EXTRACTED INFORMATION:
......

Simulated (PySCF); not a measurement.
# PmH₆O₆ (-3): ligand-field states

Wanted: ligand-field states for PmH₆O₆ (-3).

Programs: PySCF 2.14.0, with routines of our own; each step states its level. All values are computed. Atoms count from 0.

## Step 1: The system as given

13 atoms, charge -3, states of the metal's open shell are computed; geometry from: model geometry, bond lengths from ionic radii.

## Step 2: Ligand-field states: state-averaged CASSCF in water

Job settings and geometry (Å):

......

BRIEF:
Each of the records is to be repeated word for word.

RESPONSE BOX:
Simulated (PySCF); not a measurement.
# PmH₆O₆ (-3): ligand-field states

Wanted: ligand-field states for PmH₆O₆ (-3).

Programs: PySCF 2.14.0, with routines of our own; each step states its level. All values are computed. Atoms count from 0.

## Step 1: The system as given

13 atoms, charge -3, states of the metal's open shell are computed; geometry from: model geometry, bond lengths from ionic radii.

## Step 2: Ligand-field states: state-averaged CASSCF in water

Job settings and geometry (Å):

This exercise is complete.